────────────────
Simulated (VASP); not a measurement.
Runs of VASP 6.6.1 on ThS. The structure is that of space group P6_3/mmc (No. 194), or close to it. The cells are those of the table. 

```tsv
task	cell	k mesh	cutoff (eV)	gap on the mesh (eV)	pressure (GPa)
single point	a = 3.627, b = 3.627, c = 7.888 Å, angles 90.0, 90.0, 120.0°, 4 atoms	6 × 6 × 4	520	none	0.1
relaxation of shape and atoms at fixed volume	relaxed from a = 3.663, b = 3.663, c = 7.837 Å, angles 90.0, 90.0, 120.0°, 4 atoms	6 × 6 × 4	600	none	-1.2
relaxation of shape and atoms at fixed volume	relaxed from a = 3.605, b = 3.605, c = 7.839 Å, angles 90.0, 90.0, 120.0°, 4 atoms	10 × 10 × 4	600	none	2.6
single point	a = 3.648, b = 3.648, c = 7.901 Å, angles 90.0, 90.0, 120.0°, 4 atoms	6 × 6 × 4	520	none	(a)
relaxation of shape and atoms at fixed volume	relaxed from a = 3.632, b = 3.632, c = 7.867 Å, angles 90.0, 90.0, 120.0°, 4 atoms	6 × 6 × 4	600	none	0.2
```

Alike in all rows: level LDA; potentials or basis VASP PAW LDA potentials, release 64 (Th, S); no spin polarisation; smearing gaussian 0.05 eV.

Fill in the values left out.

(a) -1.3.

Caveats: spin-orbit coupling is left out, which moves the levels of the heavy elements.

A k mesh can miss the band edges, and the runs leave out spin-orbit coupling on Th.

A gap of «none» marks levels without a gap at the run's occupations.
────────────────

The lines to extract from the data above begin with the line containing "Fill in the values left out." and end with the line containing "A k mesh can". Extract them exactly, including both.

Fill in the values left out.

(a) -1.3.

Caveats: spin-orbit coupling is left out, which moves the levels of the heavy elements.

A k mesh can miss the band edges, and the runs leave out spin-orbit coupling on Th.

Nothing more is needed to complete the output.